Each record below is to be restated word for word.

——
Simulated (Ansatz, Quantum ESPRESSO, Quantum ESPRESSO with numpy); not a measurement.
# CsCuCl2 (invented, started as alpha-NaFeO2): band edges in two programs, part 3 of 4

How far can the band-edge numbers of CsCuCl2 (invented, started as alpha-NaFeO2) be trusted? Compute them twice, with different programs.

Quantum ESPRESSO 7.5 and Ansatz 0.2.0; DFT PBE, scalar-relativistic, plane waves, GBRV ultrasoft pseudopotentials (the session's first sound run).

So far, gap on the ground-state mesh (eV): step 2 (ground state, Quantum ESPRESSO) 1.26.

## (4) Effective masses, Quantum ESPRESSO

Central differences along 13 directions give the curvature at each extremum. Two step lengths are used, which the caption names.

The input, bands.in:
——

▸ **Exercise response**
Simulated (Ansatz, Quantum ESPRESSO, Quantum ESPRESSO with numpy); not a measurement.
# CsCuCl2 (invented, started as alpha-NaFeO2): band edges in two programs, part 3 of 4

How far can the band-edge numbers of CsCuCl2 (invented, started as alpha-NaFeO2) be trusted? Compute them twice, with different programs.

Quantum ESPRESSO 7.5 and Ansatz 0.2.0; DFT PBE, scalar-relativistic, plane waves, GBRV ultrasoft pseudopotentials (the session's first sound run).

So far, gap on the ground-state mesh (eV): step 2 (ground state, Quantum ESPRESSO) 1.26.

## (4) Effective masses, Quantum ESPRESSO

Central differences along 13 directions give the curvature at each extremum. Two step lengths are used, which the caption names.

The input, bands.in:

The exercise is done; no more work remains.